## ASSIGNMENT
Which lines come from the start of the records through the line that holds "Method of run"? Write them out word for word.

=== EXERCISE DATA ===

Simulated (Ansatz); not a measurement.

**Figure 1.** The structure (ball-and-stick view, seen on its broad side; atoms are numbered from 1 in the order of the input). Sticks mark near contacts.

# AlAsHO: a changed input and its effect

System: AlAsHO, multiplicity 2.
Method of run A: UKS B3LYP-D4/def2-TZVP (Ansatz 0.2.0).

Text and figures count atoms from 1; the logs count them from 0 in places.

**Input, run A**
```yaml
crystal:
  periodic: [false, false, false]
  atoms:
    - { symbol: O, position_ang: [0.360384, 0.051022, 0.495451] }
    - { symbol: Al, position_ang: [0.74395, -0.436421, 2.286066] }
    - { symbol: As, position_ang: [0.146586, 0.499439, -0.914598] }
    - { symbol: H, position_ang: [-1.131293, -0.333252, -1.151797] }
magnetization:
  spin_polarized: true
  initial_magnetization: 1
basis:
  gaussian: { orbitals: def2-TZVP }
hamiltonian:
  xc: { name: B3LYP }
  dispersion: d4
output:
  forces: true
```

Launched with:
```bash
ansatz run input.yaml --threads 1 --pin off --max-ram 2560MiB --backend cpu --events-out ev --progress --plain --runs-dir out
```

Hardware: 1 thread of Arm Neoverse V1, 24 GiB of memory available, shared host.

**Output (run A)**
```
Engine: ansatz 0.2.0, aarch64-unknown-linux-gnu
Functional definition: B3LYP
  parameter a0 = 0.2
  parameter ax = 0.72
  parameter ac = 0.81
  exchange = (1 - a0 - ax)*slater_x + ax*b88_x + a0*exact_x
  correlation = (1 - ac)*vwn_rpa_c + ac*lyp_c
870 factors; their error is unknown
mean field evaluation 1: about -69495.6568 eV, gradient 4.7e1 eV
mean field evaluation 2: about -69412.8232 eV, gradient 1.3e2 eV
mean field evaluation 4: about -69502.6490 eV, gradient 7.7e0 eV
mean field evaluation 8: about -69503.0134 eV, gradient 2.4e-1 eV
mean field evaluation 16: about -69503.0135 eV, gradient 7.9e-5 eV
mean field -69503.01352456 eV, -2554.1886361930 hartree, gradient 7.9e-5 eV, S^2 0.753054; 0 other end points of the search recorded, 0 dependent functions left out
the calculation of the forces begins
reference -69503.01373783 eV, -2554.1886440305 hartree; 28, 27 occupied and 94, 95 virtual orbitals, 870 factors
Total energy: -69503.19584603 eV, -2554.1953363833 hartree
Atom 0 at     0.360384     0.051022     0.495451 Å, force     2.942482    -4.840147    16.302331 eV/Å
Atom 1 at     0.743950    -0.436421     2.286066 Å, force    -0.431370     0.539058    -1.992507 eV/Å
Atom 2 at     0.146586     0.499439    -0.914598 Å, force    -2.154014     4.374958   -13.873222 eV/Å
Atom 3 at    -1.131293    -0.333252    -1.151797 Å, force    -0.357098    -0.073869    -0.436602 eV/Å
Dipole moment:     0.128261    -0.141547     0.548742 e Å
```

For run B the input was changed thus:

===

## EXERCISE SOLUTION
Simulated (Ansatz); not a measurement.

**Figure 1.** The structure (ball-and-stick view, seen on its broad side; atoms are numbered from 1 in the order of the input). Sticks mark near contacts.

# AlAsHO: a changed input and its effect

System: AlAsHO, multiplicity 2.
Method of run A: UKS B3LYP-D4/def2-TZVP (Ansatz 0.2.0).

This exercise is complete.